_Exercise_. For this exercise, please reproduce the records below word for word, from the first line through the line with "Ansatz 0.2.0; plane-wave".

_Extracted data_.
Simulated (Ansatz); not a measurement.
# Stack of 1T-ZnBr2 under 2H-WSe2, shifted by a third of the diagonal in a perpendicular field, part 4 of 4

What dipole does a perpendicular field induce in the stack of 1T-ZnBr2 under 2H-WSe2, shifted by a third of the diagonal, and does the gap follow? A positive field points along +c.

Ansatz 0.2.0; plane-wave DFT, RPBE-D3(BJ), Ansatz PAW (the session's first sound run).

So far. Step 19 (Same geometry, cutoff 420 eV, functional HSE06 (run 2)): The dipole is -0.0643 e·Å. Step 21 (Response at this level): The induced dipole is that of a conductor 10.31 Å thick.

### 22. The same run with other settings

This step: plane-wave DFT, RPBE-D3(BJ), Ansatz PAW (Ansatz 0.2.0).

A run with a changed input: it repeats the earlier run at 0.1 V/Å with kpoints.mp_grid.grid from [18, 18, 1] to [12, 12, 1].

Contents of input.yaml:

_Answer area_.
Simulated (Ansatz); not a measurement.
# Stack of 1T-ZnBr2 under 2H-WSe2, shifted by a third of the diagonal in a perpendicular field, part 4 of 4

What dipole does a perpendicular field induce in the stack of 1T-ZnBr2 under 2H-WSe2, shifted by a third of the diagonal, and does the gap follow? A positive field points along +c.

Ansatz 0.2.0; plane-wave DFT, RPBE-D3(BJ), Ansatz PAW (the session's first sound run).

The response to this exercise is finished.